* [Action item] Each record needs to be echoed exactly; can you do that?

== Segment start ==

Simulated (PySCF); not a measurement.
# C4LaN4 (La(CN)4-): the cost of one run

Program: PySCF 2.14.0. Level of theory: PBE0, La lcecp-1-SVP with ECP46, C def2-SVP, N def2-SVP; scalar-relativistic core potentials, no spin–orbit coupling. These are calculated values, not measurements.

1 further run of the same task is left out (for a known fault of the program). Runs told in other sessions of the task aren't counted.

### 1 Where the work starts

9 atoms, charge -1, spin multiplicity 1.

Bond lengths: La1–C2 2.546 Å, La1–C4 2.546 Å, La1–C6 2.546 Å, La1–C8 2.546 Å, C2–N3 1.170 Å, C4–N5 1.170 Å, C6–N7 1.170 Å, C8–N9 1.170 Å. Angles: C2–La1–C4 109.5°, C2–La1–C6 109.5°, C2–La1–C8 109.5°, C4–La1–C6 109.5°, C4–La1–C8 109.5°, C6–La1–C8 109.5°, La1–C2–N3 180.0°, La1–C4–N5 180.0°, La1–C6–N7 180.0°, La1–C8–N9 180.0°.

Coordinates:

== Segment end ==

* [Answer space]
Simulated (PySCF); not a measurement.
# C4LaN4 (La(CN)4-): the cost of one run

Program: PySCF 2.14.0. Level of theory: PBE0, La lcecp-1-SVP with ECP46, C def2-SVP, N def2-SVP; scalar-relativistic core potentials, no spin–orbit coupling. These are calculated values, not measurements.

1 further run of the same task is left out (for a known fault of the program). Runs told in other sessions of the task aren't counted.

### 1 Where the work starts

9 atoms, charge -1, spin multiplicity 1.

Bond lengths: La1–C2 2.546 Å, La1–C4 2.546 Å, La1–C6 2.546 Å, La1–C8 2.546 Å, C2–N3 1.170 Å, C4–N5 1.170 Å, C6–N7 1.170 Å, C8–N9 1.170 Å. Angles: C2–La1–C4 109.5°, C2–La1–C6 109.5°, C2–La1–C8 109.5°, C4–La1–C6 109.5°, C4–La1–C8 109.5°, C6–La1–C8 109.5°, La1–C2–N3 180.0°, La1–C4–N5 180.0°, La1–C6–N7 180.0°, La1–C8–N9 180.0°.

Coordinates:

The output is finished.